■ Required action
Give every line of the records exactly, please, from the first up to and including the one containing "Program: the Python".

*** Source material Section Begins ***

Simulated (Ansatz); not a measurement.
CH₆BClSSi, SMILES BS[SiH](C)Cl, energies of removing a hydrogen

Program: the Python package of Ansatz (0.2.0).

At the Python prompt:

*** Source material Section Ends ***

■ Task response
Simulated (Ansatz); not a measurement.
CH₆BClSSi, SMILES BS[SiH](C)Cl, energies of removing a hydrogen

Program: the Python package of Ansatz (0.2.0).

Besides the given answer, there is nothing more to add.